■ REQUIREMENT
A word-for-word copy of the entries below is required.

┌─ ENTRIES SHOWN

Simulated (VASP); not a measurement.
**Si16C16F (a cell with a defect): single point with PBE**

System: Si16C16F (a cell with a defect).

└─

■ TASK RESULT
Simulated (VASP); not a measurement.
**Si16C16F (a cell with a defect): single point with PBE**

System: Si16C16F (a cell with a defect).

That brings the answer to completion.